*Task item*. Copy the records that follow exactly, leaving nothing out.

[Source material Boundary: Start]

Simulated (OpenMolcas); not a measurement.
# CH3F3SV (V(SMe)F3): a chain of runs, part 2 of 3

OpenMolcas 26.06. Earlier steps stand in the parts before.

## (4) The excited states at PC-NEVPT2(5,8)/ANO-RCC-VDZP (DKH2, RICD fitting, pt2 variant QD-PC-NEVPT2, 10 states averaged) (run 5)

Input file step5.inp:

[Source material Boundary: End]

*Exercise answer*.
Simulated (OpenMolcas); not a measurement.
# CH3F3SV (V(SMe)F3): a chain of runs, part 2 of 3

OpenMolcas 26.06. Earlier steps stand in the parts before.

## (4) The excited states at PC-NEVPT2(5,8)/ANO-RCC-VDZP (DKH2, RICD fitting, pt2 variant QD-PC-NEVPT2, 10 states averaged) (run 5)

Input file step5.inp:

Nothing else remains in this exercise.